Work request:
The entries below hold a line with "Atoms of which" and a line with "What happened in the run?". Return those lines and all that lie between them, exactly and only.

** Opening Data records block **

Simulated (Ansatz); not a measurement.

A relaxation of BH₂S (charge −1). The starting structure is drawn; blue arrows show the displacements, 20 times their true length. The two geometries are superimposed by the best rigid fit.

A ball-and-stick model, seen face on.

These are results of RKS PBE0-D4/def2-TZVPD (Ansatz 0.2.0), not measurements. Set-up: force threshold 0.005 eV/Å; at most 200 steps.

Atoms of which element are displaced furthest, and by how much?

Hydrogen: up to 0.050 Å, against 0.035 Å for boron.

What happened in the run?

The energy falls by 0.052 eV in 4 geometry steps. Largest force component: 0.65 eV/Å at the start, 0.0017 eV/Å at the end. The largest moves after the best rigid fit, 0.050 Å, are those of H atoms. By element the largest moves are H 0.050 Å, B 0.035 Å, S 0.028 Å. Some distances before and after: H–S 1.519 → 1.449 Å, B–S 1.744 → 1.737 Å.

** Closing Data records block **

Answer area:
Atoms of which element are displaced furthest, and by how much?

Hydrogen: up to 0.050 Å, against 0.035 Å for boron.

What happened in the run?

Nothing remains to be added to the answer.